=== AVAILABLE DATA ===

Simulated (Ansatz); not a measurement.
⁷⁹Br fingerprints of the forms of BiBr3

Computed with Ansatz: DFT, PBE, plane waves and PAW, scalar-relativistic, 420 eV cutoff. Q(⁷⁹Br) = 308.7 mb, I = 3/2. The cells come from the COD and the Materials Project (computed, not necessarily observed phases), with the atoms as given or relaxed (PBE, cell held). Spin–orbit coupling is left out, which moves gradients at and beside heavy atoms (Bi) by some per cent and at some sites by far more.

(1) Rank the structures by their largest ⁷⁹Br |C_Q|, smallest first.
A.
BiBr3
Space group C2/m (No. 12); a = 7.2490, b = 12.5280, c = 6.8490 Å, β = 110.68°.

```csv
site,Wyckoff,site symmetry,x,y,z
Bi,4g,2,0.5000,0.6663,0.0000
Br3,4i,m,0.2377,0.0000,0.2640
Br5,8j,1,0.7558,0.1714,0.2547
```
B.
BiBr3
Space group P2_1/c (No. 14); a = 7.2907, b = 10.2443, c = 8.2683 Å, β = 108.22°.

===

WORK TASK » Print all of the data exactly as it stands above.

EXPECTED ANSWER »
Simulated (Ansatz); not a measurement.
⁷⁹Br fingerprints of the forms of BiBr3

Computed with Ansatz: DFT, PBE, plane waves and PAW, scalar-relativistic, 420 eV cutoff. Q(⁷⁹Br) = 308.7 mb, I = 3/2. The cells come from the COD and the Materials Project (computed, not necessarily observed phases), with the atoms as given or relaxed (PBE, cell held). Spin–orbit coupling is left out, which moves gradients at and beside heavy atoms (Bi) by some per cent and at some sites by far more.

(1) Rank the structures by their largest ⁷⁹Br |C_Q|, smallest first.
A.
BiBr3
Space group C2/m (No. 12); a = 7.2490, b = 12.5280, c = 6.8490 Å, β = 110.68°.

```csv
site,Wyckoff,site symmetry,x,y,z
Bi,4g,2,0.5000,0.6663,0.0000
Br3,4i,m,0.2377,0.0000,0.2640
Br5,8j,1,0.7558,0.1714,0.2547
```
B.
BiBr3
Space group P2_1/c (No. 14); a = 7.2907, b = 10.2443, c = 8.2683 Å, β = 108.22°.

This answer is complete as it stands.